----------
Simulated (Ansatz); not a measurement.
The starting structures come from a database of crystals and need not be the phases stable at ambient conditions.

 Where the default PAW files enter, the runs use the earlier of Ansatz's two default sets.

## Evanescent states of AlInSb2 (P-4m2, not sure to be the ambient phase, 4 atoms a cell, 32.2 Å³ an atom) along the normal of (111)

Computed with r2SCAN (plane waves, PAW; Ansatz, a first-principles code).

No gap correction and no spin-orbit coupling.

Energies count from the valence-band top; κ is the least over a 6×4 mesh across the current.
----------

ACTIVITY: Each line of the data should be transcribed exactly.

EXERCISE OUTPUT:
Simulated (Ansatz); not a measurement.
The starting structures come from a database of crystals and need not be the phases stable at ambient conditions.

 Where the default PAW files enter, the runs use the earlier of Ansatz's two default sets.

## Evanescent states of AlInSb2 (P-4m2, not sure to be the ambient phase, 4 atoms a cell, 32.2 Å³ an atom) along the normal of (111)

Computed with r2SCAN (plane waves, PAW; Ansatz, a first-principles code).

No gap correction and no spin-orbit coupling.

Energies count from the valence-band top; κ is the least over a 6×4 mesh across the current.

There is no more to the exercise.